───── DATA UNDER STUDY

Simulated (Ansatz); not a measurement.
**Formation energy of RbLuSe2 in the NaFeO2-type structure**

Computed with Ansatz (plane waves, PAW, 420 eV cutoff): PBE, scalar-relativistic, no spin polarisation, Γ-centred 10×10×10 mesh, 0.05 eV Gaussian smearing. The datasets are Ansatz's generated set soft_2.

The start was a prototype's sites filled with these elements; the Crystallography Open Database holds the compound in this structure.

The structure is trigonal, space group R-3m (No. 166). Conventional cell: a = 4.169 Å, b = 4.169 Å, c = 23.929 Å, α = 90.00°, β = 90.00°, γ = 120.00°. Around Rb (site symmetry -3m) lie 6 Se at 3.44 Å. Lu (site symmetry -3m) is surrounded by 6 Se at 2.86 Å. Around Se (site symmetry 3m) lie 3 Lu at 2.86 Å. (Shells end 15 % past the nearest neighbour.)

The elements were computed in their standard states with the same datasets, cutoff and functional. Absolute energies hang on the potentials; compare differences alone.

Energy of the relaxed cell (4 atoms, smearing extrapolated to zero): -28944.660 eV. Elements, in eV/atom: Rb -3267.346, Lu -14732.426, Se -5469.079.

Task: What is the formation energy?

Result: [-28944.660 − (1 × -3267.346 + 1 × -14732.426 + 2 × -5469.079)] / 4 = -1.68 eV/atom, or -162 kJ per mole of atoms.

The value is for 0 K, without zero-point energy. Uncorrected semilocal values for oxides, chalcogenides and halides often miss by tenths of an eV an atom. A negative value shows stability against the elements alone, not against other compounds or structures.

──────────

#### TASK ITEM
Exactly as written, repeat each line from the beginning of the data above to the line containing "Result: [-28944.660 −", inclusive.

#### WRITTEN REPLY
Simulated (Ansatz); not a measurement.
**Formation energy of RbLuSe2 in the NaFeO2-type structure**

Computed with Ansatz (plane waves, PAW, 420 eV cutoff): PBE, scalar-relativistic, no spin polarisation, Γ-centred 10×10×10 mesh, 0.05 eV Gaussian smearing. The datasets are Ansatz's generated set soft_2.

The start was a prototype's sites filled with these elements; the Crystallography Open Database holds the compound in this structure.

The structure is trigonal, space group R-3m (No. 166). Conventional cell: a = 4.169 Å, b = 4.169 Å, c = 23.929 Å, α = 90.00°, β = 90.00°, γ = 120.00°. Around Rb (site symmetry -3m) lie 6 Se at 3.44 Å. Lu (site symmetry -3m) is surrounded by 6 Se at 2.86 Å. Around Se (site symmetry 3m) lie 3 Lu at 2.86 Å. (Shells end 15 % past the nearest neighbour.)

The elements were computed in their standard states with the same datasets, cutoff and functional. Absolute energies hang on the potentials; compare differences alone.

Energy of the relaxed cell (4 atoms, smearing extrapolated to zero): -28944.660 eV. Elements, in eV/atom: Rb -3267.346, Lu -14732.426, Se -5469.079.

Task: What is the formation energy?

Result: [-28944.660 − (1 × -3267.346 + 1 × -14732.426 + 2 × -5469.079)] / 4 = -1.68 eV/atom, or -162 kJ per mole of atoms.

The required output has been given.